- **TASK ITEM**
In the reply, include exactly the lines of the entries below from the first to the line with "of this run.", that line included.

== RECORD EXTRACTS ==

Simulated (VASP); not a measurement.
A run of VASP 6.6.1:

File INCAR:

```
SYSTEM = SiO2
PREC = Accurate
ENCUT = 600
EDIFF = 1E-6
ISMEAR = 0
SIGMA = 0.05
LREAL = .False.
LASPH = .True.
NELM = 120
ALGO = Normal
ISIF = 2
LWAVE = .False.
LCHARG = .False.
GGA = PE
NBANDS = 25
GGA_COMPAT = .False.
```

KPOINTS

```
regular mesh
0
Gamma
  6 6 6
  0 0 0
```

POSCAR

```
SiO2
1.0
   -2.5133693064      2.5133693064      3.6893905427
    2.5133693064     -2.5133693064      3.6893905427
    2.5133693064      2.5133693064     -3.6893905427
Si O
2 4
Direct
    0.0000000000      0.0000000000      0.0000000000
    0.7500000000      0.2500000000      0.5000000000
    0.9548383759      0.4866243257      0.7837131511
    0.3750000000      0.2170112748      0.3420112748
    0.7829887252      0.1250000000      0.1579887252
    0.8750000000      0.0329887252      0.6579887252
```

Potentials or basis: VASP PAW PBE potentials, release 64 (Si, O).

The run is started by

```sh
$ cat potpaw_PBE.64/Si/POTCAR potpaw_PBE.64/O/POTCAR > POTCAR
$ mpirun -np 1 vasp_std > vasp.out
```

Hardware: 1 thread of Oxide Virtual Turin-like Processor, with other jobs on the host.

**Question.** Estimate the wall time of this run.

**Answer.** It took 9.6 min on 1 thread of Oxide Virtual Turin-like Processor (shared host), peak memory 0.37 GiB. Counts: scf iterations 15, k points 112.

===

- **ANSWER BOX**
Simulated (VASP); not a measurement.
A run of VASP 6.6.1:

File INCAR:

```
SYSTEM = SiO2
PREC = Accurate
ENCUT = 600
EDIFF = 1E-6
ISMEAR = 0
SIGMA = 0.05
LREAL = .False.
LASPH = .True.
NELM = 120
ALGO = Normal
ISIF = 2
LWAVE = .False.
LCHARG = .False.
GGA = PE
NBANDS = 25
GGA_COMPAT = .False.
```

KPOINTS

```
regular mesh
0
Gamma
  6 6 6
  0 0 0
```

POSCAR

```
SiO2
1.0
   -2.5133693064      2.5133693064      3.6893905427
    2.5133693064     -2.5133693064      3.6893905427
    2.5133693064      2.5133693064     -3.6893905427
Si O
2 4
Direct
    0.0000000000      0.0000000000      0.0000000000
    0.7500000000      0.2500000000      0.5000000000
    0.9548383759      0.4866243257      0.7837131511
    0.3750000000      0.2170112748      0.3420112748
    0.7829887252      0.1250000000      0.1579887252
    0.8750000000      0.0329887252      0.6579887252
```

Potentials or basis: VASP PAW PBE potentials, release 64 (Si, O).

The run is started by

```sh
$ cat potpaw_PBE.64/Si/POTCAR potpaw_PBE.64/O/POTCAR > POTCAR
$ mpirun -np 1 vasp_std > vasp.out
```

Hardware: 1 thread of Oxide Virtual Turin-like Processor, with other jobs on the host.

**Question.** Estimate the wall time of this run.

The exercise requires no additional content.